* [Requirement]:
Return every line below exactly, leaving nothing out.

* [Entries provided]:
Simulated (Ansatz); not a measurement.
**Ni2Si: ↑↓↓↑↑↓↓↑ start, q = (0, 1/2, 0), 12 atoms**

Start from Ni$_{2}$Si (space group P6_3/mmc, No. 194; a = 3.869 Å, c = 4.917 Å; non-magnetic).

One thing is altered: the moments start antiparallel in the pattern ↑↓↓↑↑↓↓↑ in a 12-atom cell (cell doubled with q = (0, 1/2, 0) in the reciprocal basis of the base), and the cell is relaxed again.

* [Response area]:
Simulated (Ansatz); not a measurement.
**Ni2Si: ↑↓↓↑↑↓↓↑ start, q = (0, 1/2, 0), 12 atoms**

Start from Ni$_{2}$Si (space group P6_3/mmc, No. 194; a = 3.869 Å, c = 4.917 Å; non-magnetic).

One thing is altered: the moments start antiparallel in the pattern ↑↓↓↑↑↓↓↑ in a 12-atom cell (cell doubled with q = (0, 1/2, 0) in the reciprocal basis of the base), and the cell is relaxed again.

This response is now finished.